● **Brief**
Repeat the entries below exactly. Begin with the first line and end with the line that contains "Pressure (GPa): 2.7.".

Start of Supplied material
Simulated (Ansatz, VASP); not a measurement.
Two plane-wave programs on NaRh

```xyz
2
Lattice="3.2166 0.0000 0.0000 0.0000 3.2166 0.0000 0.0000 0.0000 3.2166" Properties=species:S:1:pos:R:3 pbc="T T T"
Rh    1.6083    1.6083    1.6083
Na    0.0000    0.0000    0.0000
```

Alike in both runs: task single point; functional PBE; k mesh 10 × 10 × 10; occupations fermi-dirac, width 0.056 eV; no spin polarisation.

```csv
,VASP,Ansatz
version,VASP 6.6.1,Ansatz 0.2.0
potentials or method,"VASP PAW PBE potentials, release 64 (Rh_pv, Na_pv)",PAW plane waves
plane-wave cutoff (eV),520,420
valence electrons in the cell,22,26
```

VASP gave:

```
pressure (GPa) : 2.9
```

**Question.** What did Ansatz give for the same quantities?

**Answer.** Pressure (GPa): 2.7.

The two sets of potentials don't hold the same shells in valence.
End of Supplied material

● **Result**
Simulated (Ansatz, VASP); not a measurement.
Two plane-wave programs on NaRh

```xyz
2
Lattice="3.2166 0.0000 0.0000 0.0000 3.2166 0.0000 0.0000 0.0000 3.2166" Properties=species:S:1:pos:R:3 pbc="T T T"
Rh    1.6083    1.6083    1.6083
Na    0.0000    0.0000    0.0000
```

Alike in both runs: task single point; functional PBE; k mesh 10 × 10 × 10; occupations fermi-dirac, width 0.056 eV; no spin polarisation.

```csv
,VASP,Ansatz
version,VASP 6.6.1,Ansatz 0.2.0
potentials or method,"VASP PAW PBE potentials, release 64 (Rh_pv, Na_pv)",PAW plane waves
plane-wave cutoff (eV),520,420
valence electrons in the cell,22,26
```

VASP gave:

```
pressure (GPa) : 2.9
```

**Question.** What did Ansatz give for the same quantities?

**Answer.** Pressure (GPa): 2.7.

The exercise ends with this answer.